▸ **Excerpted data**:
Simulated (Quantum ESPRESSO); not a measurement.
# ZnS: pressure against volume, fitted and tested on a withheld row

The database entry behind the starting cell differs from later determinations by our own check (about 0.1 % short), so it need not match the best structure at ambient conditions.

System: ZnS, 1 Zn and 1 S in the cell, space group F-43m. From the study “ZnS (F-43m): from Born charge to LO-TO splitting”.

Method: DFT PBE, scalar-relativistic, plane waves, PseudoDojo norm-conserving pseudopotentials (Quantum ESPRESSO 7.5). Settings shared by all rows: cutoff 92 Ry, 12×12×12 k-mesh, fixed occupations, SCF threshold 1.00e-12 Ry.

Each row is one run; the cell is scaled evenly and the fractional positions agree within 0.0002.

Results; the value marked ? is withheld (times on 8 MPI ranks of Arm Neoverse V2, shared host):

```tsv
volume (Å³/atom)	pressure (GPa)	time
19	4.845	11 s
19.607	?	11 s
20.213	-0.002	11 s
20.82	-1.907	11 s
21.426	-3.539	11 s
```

▸ **Required action**:
All entries are to be output exactly as they stand.

▸ **Problem solution**:
Simulated (Quantum ESPRESSO); not a measurement.
# ZnS: pressure against volume, fitted and tested on a withheld row

The database entry behind the starting cell differs from later determinations by our own check (about 0.1 % short), so it need not match the best structure at ambient conditions.

System: ZnS, 1 Zn and 1 S in the cell, space group F-43m. From the study “ZnS (F-43m): from Born charge to LO-TO splitting”.

Method: DFT PBE, scalar-relativistic, plane waves, PseudoDojo norm-conserving pseudopotentials (Quantum ESPRESSO 7.5). Settings shared by all rows: cutoff 92 Ry, 12×12×12 k-mesh, fixed occupations, SCF threshold 1.00e-12 Ry.

Each row is one run; the cell is scaled evenly and the fractional positions agree within 0.0002.

Results; the value marked ? is withheld (times on 8 MPI ranks of Arm Neoverse V2, shared host):

```tsv
volume (Å³/atom)	pressure (GPa)	time
19	4.845	11 s
19.607	?	11 s
20.213	-0.002	11 s
20.82	-1.907	11 s
21.426	-3.539	11 s
```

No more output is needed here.